Work instruction
Repeat the records word for word.

----------
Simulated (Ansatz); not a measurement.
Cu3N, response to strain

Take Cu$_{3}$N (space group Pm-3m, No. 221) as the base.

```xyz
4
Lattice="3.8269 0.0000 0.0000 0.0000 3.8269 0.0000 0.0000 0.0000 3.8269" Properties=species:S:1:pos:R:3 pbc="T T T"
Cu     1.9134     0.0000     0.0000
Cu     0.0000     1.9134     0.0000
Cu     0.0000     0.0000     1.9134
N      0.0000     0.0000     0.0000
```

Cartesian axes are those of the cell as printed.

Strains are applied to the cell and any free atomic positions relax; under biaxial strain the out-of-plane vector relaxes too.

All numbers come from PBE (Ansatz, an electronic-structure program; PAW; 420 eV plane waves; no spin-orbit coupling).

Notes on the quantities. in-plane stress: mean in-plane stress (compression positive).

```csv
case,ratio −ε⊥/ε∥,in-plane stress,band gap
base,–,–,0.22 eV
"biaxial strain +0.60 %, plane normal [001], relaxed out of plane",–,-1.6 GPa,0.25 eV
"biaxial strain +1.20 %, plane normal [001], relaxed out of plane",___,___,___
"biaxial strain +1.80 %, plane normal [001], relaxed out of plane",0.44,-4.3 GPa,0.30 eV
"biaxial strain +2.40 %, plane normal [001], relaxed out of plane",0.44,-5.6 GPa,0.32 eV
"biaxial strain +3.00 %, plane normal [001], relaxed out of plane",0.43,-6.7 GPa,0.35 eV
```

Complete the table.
----------

Response box
Simulated (Ansatz); not a measurement.
Cu3N, response to strain

Take Cu$_{3}$N (space group Pm-3m, No. 221) as the base.

```xyz
4
Lattice="3.8269 0.0000 0.0000 0.0000 3.8269 0.0000 0.0000 0.0000 3.8269" Properties=species:S:1:pos:R:3 pbc="T T T"
Cu     1.9134     0.0000     0.0000
Cu     0.0000     1.9134     0.0000
Cu     0.0000     0.0000     1.9134
N      0.0000     0.0000     0.0000
```

Cartesian axes are those of the cell as printed.

Strains are applied to the cell and any free atomic positions relax; under biaxial strain the out-of-plane vector relaxes too.

All numbers come from PBE (Ansatz, an electronic-structure program; PAW; 420 eV plane waves; no spin-orbit coupling).

Notes on the quantities. in-plane stress: mean in-plane stress (compression positive).

```csv
case,ratio −ε⊥/ε∥,in-plane stress,band gap
base,–,–,0.22 eV
"biaxial strain +0.60 %, plane normal [001], relaxed out of plane",–,-1.6 GPa,0.25 eV
"biaxial strain +1.20 %, plane normal [001], relaxed out of plane",___,___,___
"biaxial strain +1.80 %, plane normal [001], relaxed out of plane",0.44,-4.3 GPa,0.30 eV
"biaxial strain +2.40 %, plane normal [001], relaxed out of plane",0.44,-5.6 GPa,0.32 eV
"biaxial strain +3.00 %, plane normal [001], relaxed out of plane",0.43,-6.7 GPa,0.35 eV
```

Complete the table.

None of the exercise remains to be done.